**Data excerpts**

□ □ □ □ □ □ □

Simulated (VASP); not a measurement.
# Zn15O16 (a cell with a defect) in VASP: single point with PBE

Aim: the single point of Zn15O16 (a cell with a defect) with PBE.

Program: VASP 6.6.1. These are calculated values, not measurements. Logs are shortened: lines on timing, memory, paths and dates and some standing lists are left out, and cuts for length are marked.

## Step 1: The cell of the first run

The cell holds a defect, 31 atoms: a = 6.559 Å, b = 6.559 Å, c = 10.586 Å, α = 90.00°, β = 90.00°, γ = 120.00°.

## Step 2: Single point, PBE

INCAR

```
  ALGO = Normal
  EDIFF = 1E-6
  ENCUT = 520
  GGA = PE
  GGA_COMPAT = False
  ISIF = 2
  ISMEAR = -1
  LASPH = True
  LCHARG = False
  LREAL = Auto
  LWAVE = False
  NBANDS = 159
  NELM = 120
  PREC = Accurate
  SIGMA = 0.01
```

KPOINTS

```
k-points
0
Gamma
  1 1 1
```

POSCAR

□ □ □ □ □ □ □

**Required action**
Repeat back all of the material, character for character.

**Exercise output**
Simulated (VASP); not a measurement.
# Zn15O16 (a cell with a defect) in VASP: single point with PBE

Aim: the single point of Zn15O16 (a cell with a defect) with PBE.

Program: VASP 6.6.1. These are calculated values, not measurements. Logs are shortened: lines on timing, memory, paths and dates and some standing lists are left out, and cuts for length are marked.

## Step 1: The cell of the first run

The cell holds a defect, 31 atoms: a = 6.559 Å, b = 6.559 Å, c = 10.586 Å, α = 90.00°, β = 90.00°, γ = 120.00°.

## Step 2: Single point, PBE

INCAR

```
  ALGO = Normal
  EDIFF = 1E-6
  ENCUT = 520
  GGA = PE
  GGA_COMPAT = False
  ISIF = 2
  ISMEAR = -1
  LASPH = True
  LCHARG = False
  LREAL = Auto
  LWAVE = False
  NBANDS = 159
  NELM = 120
  PREC = Accurate
  SIGMA = 0.01
```

KPOINTS

```
k-points
0
Gamma
  1 1 1
```

POSCAR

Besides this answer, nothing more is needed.